> **REQUIRED ACTION**
The entries are given below. Output each one unchanged.

── INFORMATION SHOWN

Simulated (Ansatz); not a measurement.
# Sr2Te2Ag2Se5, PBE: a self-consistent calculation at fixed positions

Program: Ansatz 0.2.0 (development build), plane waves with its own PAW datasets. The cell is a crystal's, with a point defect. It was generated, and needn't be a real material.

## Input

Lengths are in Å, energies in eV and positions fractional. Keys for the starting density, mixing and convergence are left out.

────

> **RESULT**
Simulated (Ansatz); not a measurement.
# Sr2Te2Ag2Se5, PBE: a self-consistent calculation at fixed positions

Program: Ansatz 0.2.0 (development build), plane waves with its own PAW datasets. The cell is a crystal's, with a point defect. It was generated, and needn't be a real material.

## Input

Lengths are in Å, energies in eV and positions fractional. Keys for the starting density, mixing and convergence are left out.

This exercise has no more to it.